# REQUIRED ACTION:
Copy the lines below verbatim. Begin with the first and end with the line containing "1830 | 100.0 |".

# GIVEN RECORDS:
__________

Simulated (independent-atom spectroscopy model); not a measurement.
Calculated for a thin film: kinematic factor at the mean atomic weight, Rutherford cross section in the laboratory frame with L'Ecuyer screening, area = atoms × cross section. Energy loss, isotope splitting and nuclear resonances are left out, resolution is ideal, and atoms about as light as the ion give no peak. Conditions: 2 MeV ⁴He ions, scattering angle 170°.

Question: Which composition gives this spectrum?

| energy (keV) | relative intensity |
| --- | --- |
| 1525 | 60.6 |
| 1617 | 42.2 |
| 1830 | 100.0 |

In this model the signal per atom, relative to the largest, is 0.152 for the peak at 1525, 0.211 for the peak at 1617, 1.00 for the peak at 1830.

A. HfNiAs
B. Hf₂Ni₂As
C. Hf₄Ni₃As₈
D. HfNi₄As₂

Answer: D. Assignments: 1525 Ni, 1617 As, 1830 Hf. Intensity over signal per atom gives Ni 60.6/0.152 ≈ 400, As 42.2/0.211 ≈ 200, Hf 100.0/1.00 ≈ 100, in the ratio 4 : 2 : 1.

__________

# REPLY:
Simulated (independent-atom spectroscopy model); not a measurement.
Calculated for a thin film: kinematic factor at the mean atomic weight, Rutherford cross section in the laboratory frame with L'Ecuyer screening, area = atoms × cross section. Energy loss, isotope splitting and nuclear resonances are left out, resolution is ideal, and atoms about as light as the ion give no peak. Conditions: 2 MeV ⁴He ions, scattering angle 170°.

Question: Which composition gives this spectrum?

| energy (keV) | relative intensity |
| --- | --- |
| 1525 | 60.6 |
| 1617 | 42.2 |
| 1830 | 100.0 |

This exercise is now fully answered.